Requirement
Set out exactly, line by line, the stretch of data below that begins at the line containing "Describe the molecule in this file." and ends at the line containing "It has 2 atoms: 2", with both ends kept.

Data records
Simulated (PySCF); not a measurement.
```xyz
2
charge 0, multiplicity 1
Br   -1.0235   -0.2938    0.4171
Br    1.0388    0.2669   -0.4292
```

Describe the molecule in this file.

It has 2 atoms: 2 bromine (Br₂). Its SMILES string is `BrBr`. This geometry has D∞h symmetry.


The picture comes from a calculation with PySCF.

Written response
Describe the molecule in this file.

It has 2 atoms: 2 bromine (Br₂). Its SMILES string is `BrBr`. This geometry has D∞h symmetry.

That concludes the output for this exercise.